↓↓↓

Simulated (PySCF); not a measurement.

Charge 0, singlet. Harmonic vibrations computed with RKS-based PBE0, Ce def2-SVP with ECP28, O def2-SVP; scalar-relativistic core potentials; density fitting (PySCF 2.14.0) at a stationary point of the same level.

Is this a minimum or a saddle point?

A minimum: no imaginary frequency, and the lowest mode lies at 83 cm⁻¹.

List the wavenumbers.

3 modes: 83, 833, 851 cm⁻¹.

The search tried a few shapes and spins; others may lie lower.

↑↑↑

Copy out, exactly and alone, the lines of the entries above between the ones holding "A minimum: no" and "3 modes: 83, 833, 851 cm⁻¹.", inclusive.

■ Response box
A minimum: no imaginary frequency, and the lowest mode lies at 83 cm⁻¹.

List the wavenumbers.

3 modes: 83, 833, 851 cm⁻¹.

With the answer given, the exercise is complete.